**TASK ITEM:** For this exercise, print all of the entries exactly as given.

• • • • •

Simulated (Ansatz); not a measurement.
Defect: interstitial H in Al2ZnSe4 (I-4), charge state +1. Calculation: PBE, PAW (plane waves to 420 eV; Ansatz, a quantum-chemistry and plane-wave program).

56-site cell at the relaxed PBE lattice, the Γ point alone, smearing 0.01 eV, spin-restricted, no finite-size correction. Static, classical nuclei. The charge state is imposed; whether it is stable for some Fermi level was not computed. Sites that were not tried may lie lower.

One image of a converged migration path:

• • • • •

**TASK RESULT:**
Simulated (Ansatz); not a measurement.
Defect: interstitial H in Al2ZnSe4 (I-4), charge state +1. Calculation: PBE, PAW (plane waves to 420 eV; Ansatz, a quantum-chemistry and plane-wave program).

56-site cell at the relaxed PBE lattice, the Γ point alone, smearing 0.01 eV, spin-restricted, no finite-size correction. Static, classical nuclei. The charge state is imposed; whether it is stable for some Fermi level was not computed. Sites that were not tried may lie lower.

One image of a converged migration path:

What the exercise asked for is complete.